--- WORK ORDER ---
The answer should contain all of the records below, each one copied word for word.

══ DATA EXTRACTS

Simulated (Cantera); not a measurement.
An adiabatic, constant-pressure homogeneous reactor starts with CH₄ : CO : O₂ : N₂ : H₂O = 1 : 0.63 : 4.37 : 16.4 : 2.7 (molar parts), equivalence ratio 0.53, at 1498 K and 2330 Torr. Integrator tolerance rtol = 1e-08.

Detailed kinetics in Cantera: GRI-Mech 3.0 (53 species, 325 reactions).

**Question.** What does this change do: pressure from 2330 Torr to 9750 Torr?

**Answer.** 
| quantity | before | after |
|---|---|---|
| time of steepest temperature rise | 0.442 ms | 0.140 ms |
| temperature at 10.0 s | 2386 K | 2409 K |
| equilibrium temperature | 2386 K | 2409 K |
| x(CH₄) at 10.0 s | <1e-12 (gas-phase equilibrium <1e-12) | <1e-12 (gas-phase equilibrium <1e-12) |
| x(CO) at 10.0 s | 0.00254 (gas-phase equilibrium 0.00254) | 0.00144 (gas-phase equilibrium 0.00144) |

════

--- SOLUTION ---
Simulated (Cantera); not a measurement.
An adiabatic, constant-pressure homogeneous reactor starts with CH₄ : CO : O₂ : N₂ : H₂O = 1 : 0.63 : 4.37 : 16.4 : 2.7 (molar parts), equivalence ratio 0.53, at 1498 K and 2330 Torr. Integrator tolerance rtol = 1e-08.

Detailed kinetics in Cantera: GRI-Mech 3.0 (53 species, 325 reactions).

**Question.** What does this change do: pressure from 2330 Torr to 9750 Torr?

**Answer.** 
| quantity | before | after |
|---|---|---|
| time of steepest temperature rise | 0.442 ms | 0.140 ms |
| temperature at 10.0 s | 2386 K | 2409 K |
| equilibrium temperature | 2386 K | 2409 K |
| x(CH₄) at 10.0 s | <1e-12 (gas-phase equilibrium <1e-12) | <1e-12 (gas-phase equilibrium <1e-12) |
| x(CO) at 10.0 s | 0.00254 (gas-phase equilibrium 0.00254) | 0.00144 (gas-phase equilibrium 0.00144) |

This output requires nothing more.